[Excerpted data]
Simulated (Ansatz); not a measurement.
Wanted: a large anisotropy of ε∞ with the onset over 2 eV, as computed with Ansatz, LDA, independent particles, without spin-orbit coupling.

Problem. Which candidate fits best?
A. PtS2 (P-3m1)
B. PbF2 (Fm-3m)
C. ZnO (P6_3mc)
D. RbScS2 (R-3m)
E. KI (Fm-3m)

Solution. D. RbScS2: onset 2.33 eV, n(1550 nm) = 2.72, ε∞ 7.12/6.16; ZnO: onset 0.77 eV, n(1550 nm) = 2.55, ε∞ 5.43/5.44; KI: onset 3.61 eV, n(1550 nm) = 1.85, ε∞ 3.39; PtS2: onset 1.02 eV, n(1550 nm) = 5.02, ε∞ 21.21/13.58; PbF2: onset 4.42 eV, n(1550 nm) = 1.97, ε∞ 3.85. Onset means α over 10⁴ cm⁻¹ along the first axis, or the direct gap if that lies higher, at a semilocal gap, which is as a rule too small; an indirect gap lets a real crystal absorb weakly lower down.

[Requirement] Using the records above, restate word for word the lines from the one with "D. RbScS2 (R-3m)" through the one with "E. KI (Fm-3m)", both included.

[Answer area]
D. RbScS2 (R-3m)
E. KI (Fm-3m)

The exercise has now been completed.